> [Exercise] Nothing but the lines below between the line holding "The start was" and the line holding "Predict the relaxed interface.", inclusive, should appear in the answer, each set down exactly.

> [Study material]
* * * * * * *

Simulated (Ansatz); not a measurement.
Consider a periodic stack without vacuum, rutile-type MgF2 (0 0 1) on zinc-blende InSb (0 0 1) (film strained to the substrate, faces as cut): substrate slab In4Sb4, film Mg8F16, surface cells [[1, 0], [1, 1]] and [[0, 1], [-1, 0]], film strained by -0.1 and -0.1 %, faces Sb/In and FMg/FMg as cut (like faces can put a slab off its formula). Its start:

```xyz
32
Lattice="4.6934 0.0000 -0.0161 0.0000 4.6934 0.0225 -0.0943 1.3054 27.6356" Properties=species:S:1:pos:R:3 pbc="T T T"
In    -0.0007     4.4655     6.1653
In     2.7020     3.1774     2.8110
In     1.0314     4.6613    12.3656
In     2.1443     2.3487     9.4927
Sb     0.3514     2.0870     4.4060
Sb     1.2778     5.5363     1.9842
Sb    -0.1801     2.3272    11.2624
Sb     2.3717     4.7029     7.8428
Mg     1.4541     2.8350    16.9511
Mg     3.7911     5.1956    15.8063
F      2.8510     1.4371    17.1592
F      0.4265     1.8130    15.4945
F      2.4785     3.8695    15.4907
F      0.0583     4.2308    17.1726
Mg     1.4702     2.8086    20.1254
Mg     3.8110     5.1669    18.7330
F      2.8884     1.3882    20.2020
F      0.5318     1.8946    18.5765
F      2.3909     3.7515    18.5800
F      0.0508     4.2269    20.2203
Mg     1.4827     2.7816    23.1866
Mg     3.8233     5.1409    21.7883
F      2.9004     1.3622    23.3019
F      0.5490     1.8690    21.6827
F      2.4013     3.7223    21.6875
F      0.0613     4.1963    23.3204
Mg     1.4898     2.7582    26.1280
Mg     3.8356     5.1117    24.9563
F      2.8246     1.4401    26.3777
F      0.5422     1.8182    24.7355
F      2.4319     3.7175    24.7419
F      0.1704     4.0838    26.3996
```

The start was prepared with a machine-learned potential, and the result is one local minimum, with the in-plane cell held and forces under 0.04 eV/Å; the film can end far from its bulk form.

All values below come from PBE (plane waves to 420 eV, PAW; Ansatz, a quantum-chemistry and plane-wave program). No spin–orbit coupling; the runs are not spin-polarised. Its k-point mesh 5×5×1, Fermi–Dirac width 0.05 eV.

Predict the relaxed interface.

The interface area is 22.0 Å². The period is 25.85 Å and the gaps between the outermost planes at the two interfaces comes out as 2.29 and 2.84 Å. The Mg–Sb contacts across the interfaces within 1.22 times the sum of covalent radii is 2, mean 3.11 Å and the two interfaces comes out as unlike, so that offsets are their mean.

* * * * * * *

> [Problem solution]
The start was prepared with a machine-learned potential, and the result is one local minimum, with the in-plane cell held and forces under 0.04 eV/Å; the film can end far from its bulk form.

All values below come from PBE (plane waves to 420 eV, PAW; Ansatz, a quantum-chemistry and plane-wave program). No spin–orbit coupling; the runs are not spin-polarised. Its k-point mesh 5×5×1, Fermi–Dirac width 0.05 eV.

Predict the relaxed interface.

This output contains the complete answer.